Segment Open
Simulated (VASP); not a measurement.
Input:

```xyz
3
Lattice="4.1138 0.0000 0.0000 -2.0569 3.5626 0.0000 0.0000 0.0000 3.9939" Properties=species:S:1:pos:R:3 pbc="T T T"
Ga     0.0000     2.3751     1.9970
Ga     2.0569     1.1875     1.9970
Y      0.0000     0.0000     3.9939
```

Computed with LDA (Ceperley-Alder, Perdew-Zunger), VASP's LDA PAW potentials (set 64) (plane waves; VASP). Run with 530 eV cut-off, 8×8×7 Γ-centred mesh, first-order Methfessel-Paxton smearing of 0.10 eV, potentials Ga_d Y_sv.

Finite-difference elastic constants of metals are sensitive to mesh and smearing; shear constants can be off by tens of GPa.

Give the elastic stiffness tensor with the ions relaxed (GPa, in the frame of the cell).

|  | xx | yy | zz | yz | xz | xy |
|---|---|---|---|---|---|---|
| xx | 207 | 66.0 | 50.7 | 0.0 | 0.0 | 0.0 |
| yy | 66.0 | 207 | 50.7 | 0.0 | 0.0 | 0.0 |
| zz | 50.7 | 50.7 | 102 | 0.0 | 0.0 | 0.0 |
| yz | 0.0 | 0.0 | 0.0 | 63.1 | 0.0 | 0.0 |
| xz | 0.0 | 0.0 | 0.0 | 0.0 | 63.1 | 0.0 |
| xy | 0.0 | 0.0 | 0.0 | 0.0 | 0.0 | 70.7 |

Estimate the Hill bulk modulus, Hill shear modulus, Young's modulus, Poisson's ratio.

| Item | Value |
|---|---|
Segment Closed

(Task item):
Only one stretch of the records above is wanted: the lines between the one holding "Computed with LDA" and the one holding "Item | Value |", inclusive, reproduced exactly.

(Your response):
Computed with LDA (Ceperley-Alder, Perdew-Zunger), VASP's LDA PAW potentials (set 64) (plane waves; VASP). Run with 530 eV cut-off, 8×8×7 Γ-centred mesh, first-order Methfessel-Paxton smearing of 0.10 eV, potentials Ga_d Y_sv.

Finite-difference elastic constants of metals are sensitive to mesh and smearing; shear constants can be off by tens of GPa.

Give the elastic stiffness tensor with the ions relaxed (GPa, in the frame of the cell).

|  | xx | yy | zz | yz | xz | xy |
|---|---|---|---|---|---|---|
| xx | 207 | 66.0 | 50.7 | 0.0 | 0.0 | 0.0 |
| yy | 66.0 | 207 | 50.7 | 0.0 | 0.0 | 0.0 |
| zz | 50.7 | 50.7 | 102 | 0.0 | 0.0 | 0.0 |
| yz | 0.0 | 0.0 | 0.0 | 63.1 | 0.0 | 0.0 |
| xz | 0.0 | 0.0 | 0.0 | 0.0 | 63.1 | 0.0 |
| xy | 0.0 | 0.0 | 0.0 | 0.0 | 0.0 | 70.7 |

Estimate the Hill bulk modulus, Hill shear modulus, Young's modulus, Poisson's ratio.

| Item | Value |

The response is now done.